Starting at the line with "So far, transmission" and going on through the line with "This step: DFT", reproduce each line in the records below exactly and nothing more.

■ RECORDED DATA
== == ==

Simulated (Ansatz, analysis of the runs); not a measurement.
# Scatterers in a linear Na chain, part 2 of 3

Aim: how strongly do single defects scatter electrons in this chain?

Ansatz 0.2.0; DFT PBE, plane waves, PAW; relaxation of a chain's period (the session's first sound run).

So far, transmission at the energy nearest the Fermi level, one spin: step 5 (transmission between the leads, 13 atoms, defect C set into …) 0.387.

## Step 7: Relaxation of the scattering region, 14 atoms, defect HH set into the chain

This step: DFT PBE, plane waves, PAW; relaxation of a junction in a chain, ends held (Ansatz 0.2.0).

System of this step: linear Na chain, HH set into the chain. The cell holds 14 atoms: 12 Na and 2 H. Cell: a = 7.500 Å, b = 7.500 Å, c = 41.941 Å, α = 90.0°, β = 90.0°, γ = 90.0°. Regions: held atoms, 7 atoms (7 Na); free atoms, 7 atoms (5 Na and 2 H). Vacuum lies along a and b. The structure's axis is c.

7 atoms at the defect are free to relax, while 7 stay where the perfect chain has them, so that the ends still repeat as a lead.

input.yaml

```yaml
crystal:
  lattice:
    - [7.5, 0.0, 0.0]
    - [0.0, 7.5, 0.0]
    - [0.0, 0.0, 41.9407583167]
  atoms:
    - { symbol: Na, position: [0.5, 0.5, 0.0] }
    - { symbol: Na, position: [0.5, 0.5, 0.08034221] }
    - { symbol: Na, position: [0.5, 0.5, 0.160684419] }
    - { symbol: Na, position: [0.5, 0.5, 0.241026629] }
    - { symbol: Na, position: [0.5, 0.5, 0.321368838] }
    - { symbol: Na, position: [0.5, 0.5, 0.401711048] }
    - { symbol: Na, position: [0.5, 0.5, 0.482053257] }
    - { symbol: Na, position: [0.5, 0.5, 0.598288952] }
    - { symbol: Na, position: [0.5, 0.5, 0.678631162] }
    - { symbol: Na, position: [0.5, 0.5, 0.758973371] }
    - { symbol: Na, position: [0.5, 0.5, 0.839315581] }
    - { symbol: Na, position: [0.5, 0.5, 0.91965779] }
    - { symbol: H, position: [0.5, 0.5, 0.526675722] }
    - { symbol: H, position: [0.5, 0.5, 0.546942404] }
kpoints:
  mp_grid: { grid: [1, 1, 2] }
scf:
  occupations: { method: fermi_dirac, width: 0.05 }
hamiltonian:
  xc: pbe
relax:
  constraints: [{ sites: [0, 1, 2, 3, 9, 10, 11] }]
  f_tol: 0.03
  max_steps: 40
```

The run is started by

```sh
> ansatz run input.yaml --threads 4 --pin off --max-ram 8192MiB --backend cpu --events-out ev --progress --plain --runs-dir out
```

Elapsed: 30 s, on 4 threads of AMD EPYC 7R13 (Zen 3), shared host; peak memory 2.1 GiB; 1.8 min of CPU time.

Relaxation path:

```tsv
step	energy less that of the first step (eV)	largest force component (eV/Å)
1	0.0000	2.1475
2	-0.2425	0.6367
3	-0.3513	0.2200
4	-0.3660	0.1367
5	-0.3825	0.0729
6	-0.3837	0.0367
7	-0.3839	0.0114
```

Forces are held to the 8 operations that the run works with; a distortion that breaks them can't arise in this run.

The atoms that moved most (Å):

== == ==

■ ANSWER AREA
So far, transmission at the energy nearest the Fermi level, one spin: step 5 (transmission between the leads, 13 atoms, defect C set into …) 0.387.

## Step 7: Relaxation of the scattering region, 14 atoms, defect HH set into the chain

This step: DFT PBE, plane waves, PAW; relaxation of a junction in a chain, ends held (Ansatz 0.2.0).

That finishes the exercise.